== == ==

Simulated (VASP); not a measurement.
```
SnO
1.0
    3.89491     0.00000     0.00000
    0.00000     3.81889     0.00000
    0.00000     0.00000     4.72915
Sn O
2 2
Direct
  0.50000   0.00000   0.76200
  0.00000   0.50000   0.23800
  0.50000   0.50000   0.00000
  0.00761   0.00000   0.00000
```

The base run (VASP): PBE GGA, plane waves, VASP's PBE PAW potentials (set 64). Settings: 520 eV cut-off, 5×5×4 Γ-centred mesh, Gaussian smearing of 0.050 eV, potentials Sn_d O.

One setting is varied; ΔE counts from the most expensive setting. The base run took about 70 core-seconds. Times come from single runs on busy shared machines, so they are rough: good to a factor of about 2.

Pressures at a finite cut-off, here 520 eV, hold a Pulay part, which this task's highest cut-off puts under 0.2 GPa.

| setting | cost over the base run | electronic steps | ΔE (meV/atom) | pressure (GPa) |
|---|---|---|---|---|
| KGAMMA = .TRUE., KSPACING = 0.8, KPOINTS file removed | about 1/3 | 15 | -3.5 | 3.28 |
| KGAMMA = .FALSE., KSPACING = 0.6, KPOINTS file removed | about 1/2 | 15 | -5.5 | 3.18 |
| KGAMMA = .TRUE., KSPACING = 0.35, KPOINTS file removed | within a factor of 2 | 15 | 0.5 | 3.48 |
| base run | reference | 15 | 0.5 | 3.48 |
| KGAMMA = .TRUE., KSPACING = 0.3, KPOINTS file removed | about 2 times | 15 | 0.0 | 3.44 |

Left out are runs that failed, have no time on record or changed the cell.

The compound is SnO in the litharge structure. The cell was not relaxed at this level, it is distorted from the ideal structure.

== == ==

■ WORK ITEM: What do the lines above say from the one containing "0.0 | 3.44 |" down to the one containing "Left out are"? Return them exactly, both end lines included, and only them.

■ TASK SOLUTION:
| KGAMMA = .TRUE., KSPACING = 0.3, KPOINTS file removed | about 2 times | 15 | 0.0 | 3.44 |

Left out are runs that failed, have no time on record or changed the cell.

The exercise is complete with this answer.